[[ EXCERPTED RECORDS, beginning ]]

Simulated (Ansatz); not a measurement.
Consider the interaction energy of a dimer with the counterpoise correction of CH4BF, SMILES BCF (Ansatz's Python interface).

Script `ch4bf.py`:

[[ EXCERPTED RECORDS, end ]]

BRIEF => In the answer, give the lines from the first line of the data through the line with "Consider the interaction", exactly as they appear and with no additions.

WRITTEN ANSWER =>
Simulated (Ansatz); not a measurement.
Consider the interaction energy of a dimer with the counterpoise correction of CH4BF, SMILES BCF (Ansatz's Python interface).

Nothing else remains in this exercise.